========
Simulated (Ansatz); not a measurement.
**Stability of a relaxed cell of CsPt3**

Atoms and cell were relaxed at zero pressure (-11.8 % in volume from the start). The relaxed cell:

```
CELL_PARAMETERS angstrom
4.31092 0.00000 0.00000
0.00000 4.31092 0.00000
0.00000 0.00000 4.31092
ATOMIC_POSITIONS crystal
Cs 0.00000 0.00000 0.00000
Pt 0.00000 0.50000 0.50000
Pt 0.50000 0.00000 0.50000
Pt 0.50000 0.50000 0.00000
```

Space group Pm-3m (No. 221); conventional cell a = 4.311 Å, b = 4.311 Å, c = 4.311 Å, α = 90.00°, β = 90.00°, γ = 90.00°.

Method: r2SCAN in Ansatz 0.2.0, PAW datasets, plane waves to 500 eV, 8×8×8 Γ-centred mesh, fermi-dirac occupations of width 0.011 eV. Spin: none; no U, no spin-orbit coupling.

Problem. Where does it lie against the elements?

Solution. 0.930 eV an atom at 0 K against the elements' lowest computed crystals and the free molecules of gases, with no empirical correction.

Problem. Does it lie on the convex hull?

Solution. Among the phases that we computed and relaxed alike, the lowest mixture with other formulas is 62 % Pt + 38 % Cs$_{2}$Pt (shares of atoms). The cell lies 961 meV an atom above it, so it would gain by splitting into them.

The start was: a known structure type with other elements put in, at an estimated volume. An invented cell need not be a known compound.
========

* WORK INSTRUCTION
Output the full listing exactly, please.

* RESPONSE
Simulated (Ansatz); not a measurement.
**Stability of a relaxed cell of CsPt3**

Atoms and cell were relaxed at zero pressure (-11.8 % in volume from the start). The relaxed cell:

```
CELL_PARAMETERS angstrom
4.31092 0.00000 0.00000
0.00000 4.31092 0.00000
0.00000 0.00000 4.31092
ATOMIC_POSITIONS crystal
Cs 0.00000 0.00000 0.00000
Pt 0.00000 0.50000 0.50000
Pt 0.50000 0.00000 0.50000
Pt 0.50000 0.50000 0.00000
```

Space group Pm-3m (No. 221); conventional cell a = 4.311 Å, b = 4.311 Å, c = 4.311 Å, α = 90.00°, β = 90.00°, γ = 90.00°.

Method: r2SCAN in Ansatz 0.2.0, PAW datasets, plane waves to 500 eV, 8×8×8 Γ-centred mesh, fermi-dirac occupations of width 0.011 eV. Spin: none; no U, no spin-orbit coupling.

Problem. Where does it lie against the elements?

Solution. 0.930 eV an atom at 0 K against the elements' lowest computed crystals and the free molecules of gases, with no empirical correction.

Problem. Does it lie on the convex hull?

Solution. Among the phases that we computed and relaxed alike, the lowest mixture with other formulas is 62 % Pt + 38 % Cs$_{2}$Pt (shares of atoms). The cell lies 961 meV an atom above it, so it would gain by splitting into them.

The start was: a known structure type with other elements put in, at an estimated volume. An invented cell need not be a known compound.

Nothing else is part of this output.